§ DATASET EXCERPTS
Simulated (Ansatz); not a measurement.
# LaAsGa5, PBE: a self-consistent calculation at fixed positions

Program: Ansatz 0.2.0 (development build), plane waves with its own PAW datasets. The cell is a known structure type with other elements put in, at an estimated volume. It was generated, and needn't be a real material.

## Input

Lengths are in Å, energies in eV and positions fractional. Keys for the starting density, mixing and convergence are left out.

§ ASSIGNMENT
Word for word, the whole listing should be given again.

§ WRITTEN ANSWER
Simulated (Ansatz); not a measurement.
# LaAsGa5, PBE: a self-consistent calculation at fixed positions

Program: Ansatz 0.2.0 (development build), plane waves with its own PAW datasets. The cell is a known structure type with other elements put in, at an estimated volume. It was generated, and needn't be a real material.

## Input

Lengths are in Å, energies in eV and positions fractional. Keys for the starting density, mixing and convergence are left out.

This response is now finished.